● **Provided information**:
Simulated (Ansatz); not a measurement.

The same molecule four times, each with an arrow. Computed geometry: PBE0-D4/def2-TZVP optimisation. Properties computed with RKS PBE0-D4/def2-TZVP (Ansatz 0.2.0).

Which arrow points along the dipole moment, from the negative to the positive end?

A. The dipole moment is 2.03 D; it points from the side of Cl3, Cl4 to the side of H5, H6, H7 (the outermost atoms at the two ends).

● **Required action**:
Reproduce only this range: the first line of the data above through the line with "Which arrow points", both included, exactly as written.

● **Answer section**:
Simulated (Ansatz); not a measurement.

The same molecule four times, each with an arrow. Computed geometry: PBE0-D4/def2-TZVP optimisation. Properties computed with RKS PBE0-D4/def2-TZVP (Ansatz 0.2.0).

Which arrow points along the dipole moment, from the negative to the positive end?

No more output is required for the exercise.